ASSIGNED TASK :: Line by line, repeat the material below without any deviation.

▼

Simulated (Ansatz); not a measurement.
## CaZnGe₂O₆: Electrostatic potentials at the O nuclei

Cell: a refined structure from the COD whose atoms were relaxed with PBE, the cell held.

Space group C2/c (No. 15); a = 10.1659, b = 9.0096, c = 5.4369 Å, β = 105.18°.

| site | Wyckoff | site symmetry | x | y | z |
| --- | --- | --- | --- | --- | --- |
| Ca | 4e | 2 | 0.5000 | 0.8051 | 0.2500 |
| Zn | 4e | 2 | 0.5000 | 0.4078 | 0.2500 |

▲

WRITTEN SOLUTION ::
Simulated (Ansatz); not a measurement.
## CaZnGe₂O₆: Electrostatic potentials at the O nuclei

Cell: a refined structure from the COD whose atoms were relaxed with PBE, the cell held.

Space group C2/c (No. 15); a = 10.1659, b = 9.0096, c = 5.4369 Å, β = 105.18°.

| site | Wyckoff | site symmetry | x | y | z |
| --- | --- | --- | --- | --- | --- |
| Ca | 4e | 2 | 0.5000 | 0.8051 | 0.2500 |
| Zn | 4e | 2 | 0.5000 | 0.4078 | 0.2500 |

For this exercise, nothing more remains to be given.